Data under study:
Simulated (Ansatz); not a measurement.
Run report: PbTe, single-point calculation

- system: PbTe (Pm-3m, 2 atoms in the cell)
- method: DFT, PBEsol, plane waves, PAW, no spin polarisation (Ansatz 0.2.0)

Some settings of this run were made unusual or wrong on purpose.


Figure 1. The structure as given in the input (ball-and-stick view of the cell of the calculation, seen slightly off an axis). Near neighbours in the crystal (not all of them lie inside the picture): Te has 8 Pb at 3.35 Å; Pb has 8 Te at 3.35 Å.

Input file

Brief: A word-for-word restatement of every record above is expected.

Task solution:
Simulated (Ansatz); not a measurement.
Run report: PbTe, single-point calculation

- system: PbTe (Pm-3m, 2 atoms in the cell)
- method: DFT, PBEsol, plane waves, PAW, no spin polarisation (Ansatz 0.2.0)

Some settings of this run were made unusual or wrong on purpose.


Figure 1. The structure as given in the input (ball-and-stick view of the cell of the calculation, seen slightly off an axis). Near neighbours in the crystal (not all of them lie inside the picture): Te has 8 Pb at 3.35 Å; Pb has 8 Te at 3.35 Å.

Input file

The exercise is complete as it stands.